● Work request: Every line of the listing below should be written out exactly.

● Provided data:
= = = = =

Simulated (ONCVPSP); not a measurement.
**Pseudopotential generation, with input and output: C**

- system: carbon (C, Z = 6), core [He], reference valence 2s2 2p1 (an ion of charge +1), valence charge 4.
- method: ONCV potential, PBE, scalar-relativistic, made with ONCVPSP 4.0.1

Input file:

= = = = =

● Exercise solution:
Simulated (ONCVPSP); not a measurement.
**Pseudopotential generation, with input and output: C**

- system: carbon (C, Z = 6), core [He], reference valence 2s2 2p1 (an ion of charge +1), valence charge 4.
- method: ONCV potential, PBE, scalar-relativistic, made with ONCVPSP 4.0.1

Input file:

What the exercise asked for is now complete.